**Assigned task:** Please return the records below exactly as they stand.

#### Excerpted data

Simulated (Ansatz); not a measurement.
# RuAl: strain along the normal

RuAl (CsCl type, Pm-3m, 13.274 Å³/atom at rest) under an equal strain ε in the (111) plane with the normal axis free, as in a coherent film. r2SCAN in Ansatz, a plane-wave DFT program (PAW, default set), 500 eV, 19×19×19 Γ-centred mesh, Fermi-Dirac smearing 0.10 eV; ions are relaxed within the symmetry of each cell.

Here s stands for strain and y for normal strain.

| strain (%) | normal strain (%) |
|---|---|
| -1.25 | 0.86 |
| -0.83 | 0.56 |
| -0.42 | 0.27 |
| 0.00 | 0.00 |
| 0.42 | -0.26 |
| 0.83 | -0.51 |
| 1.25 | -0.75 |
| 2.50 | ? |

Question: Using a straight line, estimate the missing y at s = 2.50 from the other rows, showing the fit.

########

**Task answer:**
Simulated (Ansatz); not a measurement.
# RuAl: strain along the normal

RuAl (CsCl type, Pm-3m, 13.274 Å³/atom at rest) under an equal strain ε in the (111) plane with the normal axis free, as in a coherent film. r2SCAN in Ansatz, a plane-wave DFT program (PAW, default set), 500 eV, 19×19×19 Γ-centred mesh, Fermi-Dirac smearing 0.10 eV; ions are relaxed within the symmetry of each cell.

Here s stands for strain and y for normal strain.

| strain (%) | normal strain (%) |
|---|---|
| -1.25 | 0.86 |
| -0.83 | 0.56 |
| -0.42 | 0.27 |
| 0.00 | 0.00 |
| 0.42 | -0.26 |
| 0.83 | -0.51 |
| 1.25 | -0.75 |
| 2.50 | ? |

Question: Using a straight line, estimate the missing y at s = 2.50 from the other rows, showing the fit.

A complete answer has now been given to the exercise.